REQUIRED ACTION =>
Each line from the start of the listing below through the line containing "## 24. Single" should be reproduced exactly, with no others.

DATA UNDER STUDY =>
*** Block opens ***

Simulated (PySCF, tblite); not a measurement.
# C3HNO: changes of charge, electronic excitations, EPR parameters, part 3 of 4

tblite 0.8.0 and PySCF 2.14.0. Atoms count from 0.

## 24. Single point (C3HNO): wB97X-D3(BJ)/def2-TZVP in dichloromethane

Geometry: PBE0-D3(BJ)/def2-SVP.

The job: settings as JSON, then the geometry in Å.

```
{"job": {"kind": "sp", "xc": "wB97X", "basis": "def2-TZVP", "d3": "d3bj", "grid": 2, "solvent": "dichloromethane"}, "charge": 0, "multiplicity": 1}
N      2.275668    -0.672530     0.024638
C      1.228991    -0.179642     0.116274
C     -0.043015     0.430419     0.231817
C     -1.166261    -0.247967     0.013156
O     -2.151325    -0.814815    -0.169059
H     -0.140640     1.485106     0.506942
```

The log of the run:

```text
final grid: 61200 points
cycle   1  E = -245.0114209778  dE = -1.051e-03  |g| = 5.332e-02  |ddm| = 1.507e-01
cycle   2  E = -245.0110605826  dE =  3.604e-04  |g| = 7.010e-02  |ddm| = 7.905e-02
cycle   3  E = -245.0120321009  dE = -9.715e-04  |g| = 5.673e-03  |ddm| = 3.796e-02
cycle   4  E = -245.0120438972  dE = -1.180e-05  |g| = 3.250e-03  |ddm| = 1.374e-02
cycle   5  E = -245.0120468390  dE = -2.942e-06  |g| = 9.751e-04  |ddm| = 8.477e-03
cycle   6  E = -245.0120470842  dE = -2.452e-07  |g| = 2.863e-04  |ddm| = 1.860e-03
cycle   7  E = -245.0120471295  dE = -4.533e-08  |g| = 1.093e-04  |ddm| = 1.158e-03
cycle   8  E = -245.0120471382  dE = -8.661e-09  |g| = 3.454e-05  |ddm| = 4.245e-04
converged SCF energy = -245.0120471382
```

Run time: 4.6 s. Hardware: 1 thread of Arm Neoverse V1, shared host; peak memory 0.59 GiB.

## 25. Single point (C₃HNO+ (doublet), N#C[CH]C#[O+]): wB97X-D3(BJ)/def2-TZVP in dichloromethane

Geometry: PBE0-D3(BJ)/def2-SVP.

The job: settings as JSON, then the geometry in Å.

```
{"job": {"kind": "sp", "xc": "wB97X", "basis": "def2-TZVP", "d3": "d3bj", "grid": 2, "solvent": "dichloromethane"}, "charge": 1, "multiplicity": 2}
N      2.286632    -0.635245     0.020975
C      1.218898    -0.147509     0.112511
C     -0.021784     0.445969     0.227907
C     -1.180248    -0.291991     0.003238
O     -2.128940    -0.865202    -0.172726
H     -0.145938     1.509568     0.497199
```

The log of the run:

*** Block closes ***

TASK OUTPUT =>
Simulated (PySCF, tblite); not a measurement.
# C3HNO: changes of charge, electronic excitations, EPR parameters, part 3 of 4

tblite 0.8.0 and PySCF 2.14.0. Atoms count from 0.

## 24. Single point (C3HNO): wB97X-D3(BJ)/def2-TZVP in dichloromethane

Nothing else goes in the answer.